Write out again, please, the records below from the first line to the line holding "C3H3BN2 has 9", inclusive, and nothing else.

────────────────────

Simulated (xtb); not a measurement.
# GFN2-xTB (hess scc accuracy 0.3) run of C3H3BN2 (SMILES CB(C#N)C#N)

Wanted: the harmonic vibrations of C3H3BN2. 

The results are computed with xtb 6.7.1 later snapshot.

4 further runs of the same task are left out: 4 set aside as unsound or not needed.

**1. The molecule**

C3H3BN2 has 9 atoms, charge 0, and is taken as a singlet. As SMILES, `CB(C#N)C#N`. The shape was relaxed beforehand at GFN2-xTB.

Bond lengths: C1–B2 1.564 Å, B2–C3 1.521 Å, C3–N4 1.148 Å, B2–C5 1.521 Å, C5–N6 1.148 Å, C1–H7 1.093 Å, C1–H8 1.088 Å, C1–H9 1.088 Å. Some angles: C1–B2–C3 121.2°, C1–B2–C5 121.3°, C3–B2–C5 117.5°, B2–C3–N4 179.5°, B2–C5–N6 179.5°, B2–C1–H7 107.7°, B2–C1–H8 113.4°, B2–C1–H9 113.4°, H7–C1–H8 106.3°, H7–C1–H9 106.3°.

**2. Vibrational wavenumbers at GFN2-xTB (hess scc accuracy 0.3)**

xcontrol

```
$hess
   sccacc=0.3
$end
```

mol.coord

────────────────────

Worked solution:
Simulated (xtb); not a measurement.
# GFN2-xTB (hess scc accuracy 0.3) run of C3H3BN2 (SMILES CB(C#N)C#N)

Wanted: the harmonic vibrations of C3H3BN2. 

The results are computed with xtb 6.7.1 later snapshot.

4 further runs of the same task are left out: 4 set aside as unsound or not needed.

**1. The molecule**

C3H3BN2 has 9 atoms, charge 0, and is taken as a singlet. As SMILES, `CB(C#N)C#N`. The shape was relaxed beforehand at GFN2-xTB.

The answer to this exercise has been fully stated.